[EXERCISE]: Beginning with the first line of the data below, reproduce every line unchanged, ending with the line that holds "The structure was".

Start of Block

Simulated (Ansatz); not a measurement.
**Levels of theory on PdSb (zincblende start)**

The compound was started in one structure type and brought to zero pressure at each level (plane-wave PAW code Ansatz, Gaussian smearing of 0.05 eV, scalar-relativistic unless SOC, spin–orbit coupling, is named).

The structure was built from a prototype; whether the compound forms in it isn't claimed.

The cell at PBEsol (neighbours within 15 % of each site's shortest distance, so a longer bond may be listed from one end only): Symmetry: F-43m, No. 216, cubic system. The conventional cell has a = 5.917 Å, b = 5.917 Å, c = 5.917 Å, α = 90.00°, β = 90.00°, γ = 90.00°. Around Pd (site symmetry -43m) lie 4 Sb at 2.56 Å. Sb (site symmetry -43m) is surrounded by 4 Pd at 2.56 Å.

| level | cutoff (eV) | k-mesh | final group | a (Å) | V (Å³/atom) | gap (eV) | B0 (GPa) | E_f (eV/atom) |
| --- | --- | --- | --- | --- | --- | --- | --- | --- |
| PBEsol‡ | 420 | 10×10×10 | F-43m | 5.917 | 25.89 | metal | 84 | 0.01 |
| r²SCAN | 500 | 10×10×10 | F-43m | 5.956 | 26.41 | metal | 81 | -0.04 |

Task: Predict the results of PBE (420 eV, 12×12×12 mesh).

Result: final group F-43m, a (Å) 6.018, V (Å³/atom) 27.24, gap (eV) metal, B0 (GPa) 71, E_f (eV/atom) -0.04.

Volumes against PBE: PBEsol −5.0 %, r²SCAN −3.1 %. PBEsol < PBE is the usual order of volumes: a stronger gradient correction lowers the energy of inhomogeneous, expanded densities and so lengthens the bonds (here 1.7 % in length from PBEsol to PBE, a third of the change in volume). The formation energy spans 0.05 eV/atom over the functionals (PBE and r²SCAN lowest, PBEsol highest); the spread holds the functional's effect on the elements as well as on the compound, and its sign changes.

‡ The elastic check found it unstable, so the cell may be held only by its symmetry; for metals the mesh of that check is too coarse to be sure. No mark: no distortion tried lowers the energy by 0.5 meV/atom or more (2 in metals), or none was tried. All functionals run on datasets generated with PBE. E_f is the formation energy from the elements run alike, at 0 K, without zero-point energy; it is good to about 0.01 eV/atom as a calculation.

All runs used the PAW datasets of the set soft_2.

End of Block

[WRITTEN ANSWER]:
Simulated (Ansatz); not a measurement.
**Levels of theory on PdSb (zincblende start)**

The compound was started in one structure type and brought to zero pressure at each level (plane-wave PAW code Ansatz, Gaussian smearing of 0.05 eV, scalar-relativistic unless SOC, spin–orbit coupling, is named).

The structure was built from a prototype; whether the compound forms in it isn't claimed.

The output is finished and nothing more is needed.